* [PROVIDED DATA]:
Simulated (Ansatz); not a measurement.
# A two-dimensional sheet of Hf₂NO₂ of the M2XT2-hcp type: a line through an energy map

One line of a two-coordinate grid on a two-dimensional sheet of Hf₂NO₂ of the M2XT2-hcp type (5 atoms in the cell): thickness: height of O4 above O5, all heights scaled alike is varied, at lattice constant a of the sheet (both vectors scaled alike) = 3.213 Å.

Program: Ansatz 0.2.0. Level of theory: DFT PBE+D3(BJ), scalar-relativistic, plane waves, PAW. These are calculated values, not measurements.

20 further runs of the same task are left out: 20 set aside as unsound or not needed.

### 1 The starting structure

* [WORK TASK]: Give back the listing above exactly as written.

* [WORKED SOLUTION]:
Simulated (Ansatz); not a measurement.
# A two-dimensional sheet of Hf₂NO₂ of the M2XT2-hcp type: a line through an energy map

One line of a two-coordinate grid on a two-dimensional sheet of Hf₂NO₂ of the M2XT2-hcp type (5 atoms in the cell): thickness: height of O4 above O5, all heights scaled alike is varied, at lattice constant a of the sheet (both vectors scaled alike) = 3.213 Å.

Program: Ansatz 0.2.0. Level of theory: DFT PBE+D3(BJ), scalar-relativistic, plane waves, PAW. These are calculated values, not measurements.

20 further runs of the same task are left out: 20 set aside as unsound or not needed.

### 1 The starting structure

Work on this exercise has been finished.